> WORK INSTRUCTION
Please restate verbatim the lines that open the listing below, ending with the line in which "First run: DFT, PBE, PAW" occurs.

DATA PROVIDED START

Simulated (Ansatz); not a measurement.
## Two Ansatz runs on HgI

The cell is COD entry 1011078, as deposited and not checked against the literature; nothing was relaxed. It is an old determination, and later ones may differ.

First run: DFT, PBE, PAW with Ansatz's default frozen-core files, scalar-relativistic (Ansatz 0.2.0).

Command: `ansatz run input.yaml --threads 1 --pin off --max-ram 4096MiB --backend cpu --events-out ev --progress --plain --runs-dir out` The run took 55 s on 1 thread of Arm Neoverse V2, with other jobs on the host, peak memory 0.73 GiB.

DATA PROVIDED END

> EXERCISE RESPONSE
Simulated (Ansatz); not a measurement.
## Two Ansatz runs on HgI

The cell is COD entry 1011078, as deposited and not checked against the literature; nothing was relaxed. It is an old determination, and later ones may differ.

First run: DFT, PBE, PAW with Ansatz's default frozen-core files, scalar-relativistic (Ansatz 0.2.0).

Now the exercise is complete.